RECORDS SUPPLIED:
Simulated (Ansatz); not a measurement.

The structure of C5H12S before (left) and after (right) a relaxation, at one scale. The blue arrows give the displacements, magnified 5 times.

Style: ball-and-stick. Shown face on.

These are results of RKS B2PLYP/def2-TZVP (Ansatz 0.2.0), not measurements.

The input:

BRIEF:
The line with "Style: ball-and-stick. Shown face on." marks the end; reproduce exactly every line from the start of the entries up to it, that line included.

REPLY:
Simulated (Ansatz); not a measurement.

The structure of C5H12S before (left) and after (right) a relaxation, at one scale. The blue arrows give the displacements, magnified 5 times.

Style: ball-and-stick. Shown face on.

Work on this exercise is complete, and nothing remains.